SOURCE DATA

————————

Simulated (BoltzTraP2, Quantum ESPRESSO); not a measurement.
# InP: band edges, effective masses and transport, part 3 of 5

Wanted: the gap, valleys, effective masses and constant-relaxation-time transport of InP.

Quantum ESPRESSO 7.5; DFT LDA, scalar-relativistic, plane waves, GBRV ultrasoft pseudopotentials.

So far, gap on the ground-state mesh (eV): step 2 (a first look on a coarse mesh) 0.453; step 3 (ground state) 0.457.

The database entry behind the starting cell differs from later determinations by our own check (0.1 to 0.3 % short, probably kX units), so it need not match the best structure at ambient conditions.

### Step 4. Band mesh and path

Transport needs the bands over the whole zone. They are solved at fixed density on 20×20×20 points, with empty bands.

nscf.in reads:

————————

ASSIGNMENT
All entries should be given again precisely as they appear above.

EXERCISE ANSWER
Simulated (BoltzTraP2, Quantum ESPRESSO); not a measurement.
# InP: band edges, effective masses and transport, part 3 of 5

Wanted: the gap, valleys, effective masses and constant-relaxation-time transport of InP.

Quantum ESPRESSO 7.5; DFT LDA, scalar-relativistic, plane waves, GBRV ultrasoft pseudopotentials.

So far, gap on the ground-state mesh (eV): step 2 (a first look on a coarse mesh) 0.453; step 3 (ground state) 0.457.

The database entry behind the starting cell differs from later determinations by our own check (0.1 to 0.3 % short, probably kX units), so it need not match the best structure at ambient conditions.

### Step 4. Band mesh and path

Transport needs the bands over the whole zone. They are solved at fixed density on 20×20×20 points, with empty bands.

nscf.in reads:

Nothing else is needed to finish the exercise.